■ **Record extracts**
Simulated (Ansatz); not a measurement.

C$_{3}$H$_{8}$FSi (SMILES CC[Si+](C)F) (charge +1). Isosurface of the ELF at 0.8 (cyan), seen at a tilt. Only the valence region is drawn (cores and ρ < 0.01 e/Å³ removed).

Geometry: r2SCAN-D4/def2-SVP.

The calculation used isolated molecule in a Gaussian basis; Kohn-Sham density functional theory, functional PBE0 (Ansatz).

■ **Brief**
The response must repeat exactly the lines from the top of the material through the line containing "Geometry: r2SCAN-D4/def2-SVP.", both included, with no other output.

■ **Exercise solution**
Simulated (Ansatz); not a measurement.

C$_{3}$H$_{8}$FSi (SMILES CC[Si+](C)F) (charge +1). Isosurface of the ELF at 0.8 (cyan), seen at a tilt. Only the valence region is drawn (cores and ρ < 0.01 e/Å³ removed).

Geometry: r2SCAN-D4/def2-SVP.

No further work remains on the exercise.